Each line from the start of the records through the line containing "What infrared bands" is to be transcribed exactly, and no other line is to be included.

=-=-=

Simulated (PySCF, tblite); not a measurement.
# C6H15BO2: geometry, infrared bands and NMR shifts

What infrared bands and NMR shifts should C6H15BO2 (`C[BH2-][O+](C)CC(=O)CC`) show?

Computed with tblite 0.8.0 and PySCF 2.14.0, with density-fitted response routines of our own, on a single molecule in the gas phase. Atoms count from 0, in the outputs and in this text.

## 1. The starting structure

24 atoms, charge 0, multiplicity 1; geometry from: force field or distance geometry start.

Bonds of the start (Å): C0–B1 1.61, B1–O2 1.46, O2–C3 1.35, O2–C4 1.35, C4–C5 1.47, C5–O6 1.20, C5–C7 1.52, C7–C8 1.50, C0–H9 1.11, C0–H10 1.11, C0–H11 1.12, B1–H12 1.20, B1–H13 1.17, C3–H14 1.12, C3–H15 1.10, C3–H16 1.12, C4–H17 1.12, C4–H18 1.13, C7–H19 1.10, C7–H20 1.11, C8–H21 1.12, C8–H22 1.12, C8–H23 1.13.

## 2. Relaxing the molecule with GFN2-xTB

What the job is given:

=-=-=

## SOLUTION
Simulated (PySCF, tblite); not a measurement.
# C6H15BO2: geometry, infrared bands and NMR shifts

What infrared bands and NMR shifts should C6H15BO2 (`C[BH2-][O+](C)CC(=O)CC`) show?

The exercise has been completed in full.